(SUPPLIED MATERIAL)

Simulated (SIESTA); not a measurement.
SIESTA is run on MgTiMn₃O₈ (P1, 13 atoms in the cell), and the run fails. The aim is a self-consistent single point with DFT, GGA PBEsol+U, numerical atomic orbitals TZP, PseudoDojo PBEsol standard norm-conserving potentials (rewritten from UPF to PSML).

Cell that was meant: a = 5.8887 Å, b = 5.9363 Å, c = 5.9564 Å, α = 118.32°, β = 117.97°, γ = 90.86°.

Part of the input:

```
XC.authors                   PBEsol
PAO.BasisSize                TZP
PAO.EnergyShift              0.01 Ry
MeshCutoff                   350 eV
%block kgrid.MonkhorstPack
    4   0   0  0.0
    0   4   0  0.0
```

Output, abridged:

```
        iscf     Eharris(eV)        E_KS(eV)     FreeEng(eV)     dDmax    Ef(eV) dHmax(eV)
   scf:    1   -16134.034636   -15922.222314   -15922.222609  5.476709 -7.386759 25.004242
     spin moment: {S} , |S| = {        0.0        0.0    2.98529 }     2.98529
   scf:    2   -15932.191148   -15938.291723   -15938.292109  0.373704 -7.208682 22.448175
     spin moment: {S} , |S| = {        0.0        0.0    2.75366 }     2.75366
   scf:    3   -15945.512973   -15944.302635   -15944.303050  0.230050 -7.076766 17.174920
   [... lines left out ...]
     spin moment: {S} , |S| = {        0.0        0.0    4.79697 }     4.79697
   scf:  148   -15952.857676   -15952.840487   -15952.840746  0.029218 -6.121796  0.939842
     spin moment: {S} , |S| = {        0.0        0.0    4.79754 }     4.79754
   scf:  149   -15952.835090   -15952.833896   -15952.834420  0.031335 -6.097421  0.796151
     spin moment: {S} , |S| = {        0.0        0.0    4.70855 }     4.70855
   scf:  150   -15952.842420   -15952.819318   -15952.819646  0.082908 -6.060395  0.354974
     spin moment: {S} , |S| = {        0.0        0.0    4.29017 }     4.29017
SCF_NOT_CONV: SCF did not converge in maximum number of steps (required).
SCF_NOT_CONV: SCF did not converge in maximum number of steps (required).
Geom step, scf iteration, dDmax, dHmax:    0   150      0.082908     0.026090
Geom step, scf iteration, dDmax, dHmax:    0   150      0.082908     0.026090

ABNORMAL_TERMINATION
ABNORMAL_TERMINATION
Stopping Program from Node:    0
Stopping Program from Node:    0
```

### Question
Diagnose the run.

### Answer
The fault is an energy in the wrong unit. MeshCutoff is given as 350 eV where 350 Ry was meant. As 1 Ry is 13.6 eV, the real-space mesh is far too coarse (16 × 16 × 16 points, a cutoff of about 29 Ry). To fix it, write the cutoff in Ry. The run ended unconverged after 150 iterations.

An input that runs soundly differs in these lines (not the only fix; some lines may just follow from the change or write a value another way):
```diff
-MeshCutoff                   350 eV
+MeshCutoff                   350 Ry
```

(End SUPPLIED MATERIAL)

### [TASK ITEM]
Retype the records above exactly, from their first line through the line that contains "SIESTA is run", and stop there.

### [PROBLEM SOLUTION]
Simulated (SIESTA); not a measurement.
SIESTA is run on MgTiMn₃O₈ (P1, 13 atoms in the cell), and the run fails. The aim is a self-consistent single point with DFT, GGA PBEsol+U, numerical atomic orbitals TZP, PseudoDojo PBEsol standard norm-conserving potentials (rewritten from UPF to PSML).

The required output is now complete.